ASSIGNED TASK: For the data below, restate word for word only the lines from the line containing "none | (a) |" through the line containing "none | 0.0 |", both ends included.

MATERIAL PROVIDED:
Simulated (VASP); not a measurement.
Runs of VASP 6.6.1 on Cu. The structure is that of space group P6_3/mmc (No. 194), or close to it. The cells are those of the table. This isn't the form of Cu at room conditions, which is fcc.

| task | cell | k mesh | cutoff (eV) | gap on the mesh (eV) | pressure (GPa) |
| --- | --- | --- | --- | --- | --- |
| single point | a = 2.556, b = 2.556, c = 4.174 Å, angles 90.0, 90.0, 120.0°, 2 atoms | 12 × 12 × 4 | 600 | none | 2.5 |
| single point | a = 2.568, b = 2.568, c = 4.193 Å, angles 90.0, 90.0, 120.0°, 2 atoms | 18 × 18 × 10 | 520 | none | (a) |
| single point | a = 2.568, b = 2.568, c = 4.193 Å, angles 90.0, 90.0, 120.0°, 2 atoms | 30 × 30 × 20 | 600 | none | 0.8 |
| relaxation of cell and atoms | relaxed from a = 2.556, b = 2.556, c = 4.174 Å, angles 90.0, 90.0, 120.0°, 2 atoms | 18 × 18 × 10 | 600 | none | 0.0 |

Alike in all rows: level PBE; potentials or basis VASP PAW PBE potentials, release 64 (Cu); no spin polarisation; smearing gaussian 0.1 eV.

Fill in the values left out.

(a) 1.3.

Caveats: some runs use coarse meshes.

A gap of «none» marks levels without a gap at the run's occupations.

WORKED SOLUTION:
| single point | a = 2.568, b = 2.568, c = 4.193 Å, angles 90.0, 90.0, 120.0°, 2 atoms | 18 × 18 × 10 | 520 | none | (a) |
| single point | a = 2.568, b = 2.568, c = 4.193 Å, angles 90.0, 90.0, 120.0°, 2 atoms | 30 × 30 × 20 | 600 | none | 0.8 |
| relaxation of cell and atoms | relaxed from a = 2.556, b = 2.556, c = 4.174 Å, angles 90.0, 90.0, 120.0°, 2 atoms | 18 × 18 × 10 | 600 | none | 0.0 |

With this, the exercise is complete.